Retype exactly the lines that run from the start of the data to the line holding "The depth is", including both, and only those.

_ _ _ _ _

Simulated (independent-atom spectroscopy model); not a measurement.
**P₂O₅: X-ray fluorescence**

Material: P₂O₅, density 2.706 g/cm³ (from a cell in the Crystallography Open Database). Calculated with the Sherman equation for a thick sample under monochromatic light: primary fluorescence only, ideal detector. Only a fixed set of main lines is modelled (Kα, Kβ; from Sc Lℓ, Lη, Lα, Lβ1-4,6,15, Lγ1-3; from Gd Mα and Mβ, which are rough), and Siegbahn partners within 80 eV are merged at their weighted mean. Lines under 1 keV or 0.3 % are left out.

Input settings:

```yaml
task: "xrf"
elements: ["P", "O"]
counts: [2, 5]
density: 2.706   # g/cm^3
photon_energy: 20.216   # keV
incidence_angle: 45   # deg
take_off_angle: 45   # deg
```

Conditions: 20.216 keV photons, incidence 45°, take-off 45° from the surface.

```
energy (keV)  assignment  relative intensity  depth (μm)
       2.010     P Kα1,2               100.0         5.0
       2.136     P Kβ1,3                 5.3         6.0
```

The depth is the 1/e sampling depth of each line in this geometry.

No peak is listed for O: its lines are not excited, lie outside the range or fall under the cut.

_ _ _ _ _

→ Response box:
Simulated (independent-atom spectroscopy model); not a measurement.
**P₂O₅: X-ray fluorescence**

Material: P₂O₅, density 2.706 g/cm³ (from a cell in the Crystallography Open Database). Calculated with the Sherman equation for a thick sample under monochromatic light: primary fluorescence only, ideal detector. Only a fixed set of main lines is modelled (Kα, Kβ; from Sc Lℓ, Lη, Lα, Lβ1-4,6,15, Lγ1-3; from Gd Mα and Mβ, which are rough), and Siegbahn partners within 80 eV are merged at their weighted mean. Lines under 1 keV or 0.3 % are left out.

Input settings:

```yaml
task: "xrf"
elements: ["P", "O"]
counts: [2, 5]
density: 2.706   # g/cm^3
photon_energy: 20.216   # keV
incidence_angle: 45   # deg
take_off_angle: 45   # deg
```

Conditions: 20.216 keV photons, incidence 45°, take-off 45° from the surface.

```
energy (keV)  assignment  relative intensity  depth (μm)
       2.010     P Kα1,2               100.0         5.0
       2.136     P Kβ1,3                 5.3         6.0
```

The depth is the 1/e sampling depth of each line in this geometry.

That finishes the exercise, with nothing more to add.